▶ _RECORDED DATA_
□ □ □ □ □ □ □

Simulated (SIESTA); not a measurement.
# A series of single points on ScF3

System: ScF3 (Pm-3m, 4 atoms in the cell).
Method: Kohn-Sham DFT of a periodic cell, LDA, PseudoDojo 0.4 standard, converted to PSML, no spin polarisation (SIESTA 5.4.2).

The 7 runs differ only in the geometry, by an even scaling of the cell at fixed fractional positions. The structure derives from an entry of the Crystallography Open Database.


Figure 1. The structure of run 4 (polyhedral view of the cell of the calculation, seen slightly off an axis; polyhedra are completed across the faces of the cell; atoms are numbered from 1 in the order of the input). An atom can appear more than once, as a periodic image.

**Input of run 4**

□ □ □ □ □ □ □

▶ _TASK ITEM_
Print the data word for word.

▶ _RESPONSE AREA_
Simulated (SIESTA); not a measurement.
# A series of single points on ScF3

System: ScF3 (Pm-3m, 4 atoms in the cell).
Method: Kohn-Sham DFT of a periodic cell, LDA, PseudoDojo 0.4 standard, converted to PSML, no spin polarisation (SIESTA 5.4.2).

The 7 runs differ only in the geometry, by an even scaling of the cell at fixed fractional positions. The structure derives from an entry of the Crystallography Open Database.


Figure 1. The structure of run 4 (polyhedral view of the cell of the calculation, seen slightly off an axis; polyhedra are completed across the faces of the cell; atoms are numbered from 1 in the order of the input). An atom can appear more than once, as a periodic image.

**Input of run 4**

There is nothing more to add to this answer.